ASSIGNMENT: For this exercise, print the records below verbatim.

%%
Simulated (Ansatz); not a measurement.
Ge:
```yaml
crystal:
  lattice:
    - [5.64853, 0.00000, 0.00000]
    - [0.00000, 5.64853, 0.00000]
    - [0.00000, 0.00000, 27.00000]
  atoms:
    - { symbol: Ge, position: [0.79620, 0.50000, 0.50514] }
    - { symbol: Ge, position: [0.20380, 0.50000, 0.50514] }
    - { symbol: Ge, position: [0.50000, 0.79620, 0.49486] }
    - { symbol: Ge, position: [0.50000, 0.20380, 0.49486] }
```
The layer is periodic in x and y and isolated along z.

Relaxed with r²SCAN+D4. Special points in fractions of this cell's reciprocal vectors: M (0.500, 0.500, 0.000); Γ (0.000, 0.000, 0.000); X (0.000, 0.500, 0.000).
%%

YOUR RESPONSE:
Simulated (Ansatz); not a measurement.
Ge:
```yaml
crystal:
  lattice:
    - [5.64853, 0.00000, 0.00000]
    - [0.00000, 5.64853, 0.00000]
    - [0.00000, 0.00000, 27.00000]
  atoms:
    - { symbol: Ge, position: [0.79620, 0.50000, 0.50514] }
    - { symbol: Ge, position: [0.20380, 0.50000, 0.50514] }
    - { symbol: Ge, position: [0.50000, 0.79620, 0.49486] }
    - { symbol: Ge, position: [0.50000, 0.20380, 0.49486] }
```
The layer is periodic in x and y and isolated along z.

Relaxed with r²SCAN+D4. Special points in fractions of this cell's reciprocal vectors: M (0.500, 0.500, 0.000); Γ (0.000, 0.000, 0.000); X (0.000, 0.500, 0.000).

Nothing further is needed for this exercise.